* [RECORD EXCERPTS]
::::::
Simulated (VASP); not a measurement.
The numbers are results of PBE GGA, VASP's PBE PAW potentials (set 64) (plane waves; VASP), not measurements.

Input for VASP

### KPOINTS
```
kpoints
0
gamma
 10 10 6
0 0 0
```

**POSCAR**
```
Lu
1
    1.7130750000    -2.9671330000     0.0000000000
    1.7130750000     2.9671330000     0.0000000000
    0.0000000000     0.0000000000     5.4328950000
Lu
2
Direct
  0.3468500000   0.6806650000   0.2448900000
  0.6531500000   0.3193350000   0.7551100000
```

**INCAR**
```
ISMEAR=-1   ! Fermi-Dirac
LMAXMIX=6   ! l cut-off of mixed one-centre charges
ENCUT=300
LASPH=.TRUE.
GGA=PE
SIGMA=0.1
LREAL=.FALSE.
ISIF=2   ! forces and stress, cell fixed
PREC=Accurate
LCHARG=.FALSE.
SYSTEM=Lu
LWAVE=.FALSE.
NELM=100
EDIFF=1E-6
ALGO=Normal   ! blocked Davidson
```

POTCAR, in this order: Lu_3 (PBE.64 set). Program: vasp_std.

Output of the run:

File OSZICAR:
::::::

* [ACTION ITEM] Each line from the start of the records through the line holding "Output of the" must be returned exactly; nothing else belongs in the answer.

* [WRITTEN REPLY]
Simulated (VASP); not a measurement.
The numbers are results of PBE GGA, VASP's PBE PAW potentials (set 64) (plane waves; VASP), not measurements.

Input for VASP

### KPOINTS
```
kpoints
0
gamma
 10 10 6
0 0 0
```

**POSCAR**
```
Lu
1
    1.7130750000    -2.9671330000     0.0000000000
    1.7130750000     2.9671330000     0.0000000000
    0.0000000000     0.0000000000     5.4328950000
Lu
2
Direct
  0.3468500000   0.6806650000   0.2448900000
  0.6531500000   0.3193350000   0.7551100000
```

**INCAR**
```
ISMEAR=-1   ! Fermi-Dirac
LMAXMIX=6   ! l cut-off of mixed one-centre charges
ENCUT=300
LASPH=.TRUE.
GGA=PE
SIGMA=0.1
LREAL=.FALSE.
ISIF=2   ! forces and stress, cell fixed
PREC=Accurate
LCHARG=.FALSE.
SYSTEM=Lu
LWAVE=.FALSE.
NELM=100
EDIFF=1E-6
ALGO=Normal   ! blocked Davidson
```

POTCAR, in this order: Lu_3 (PBE.64 set). Program: vasp_std.

Output of the run:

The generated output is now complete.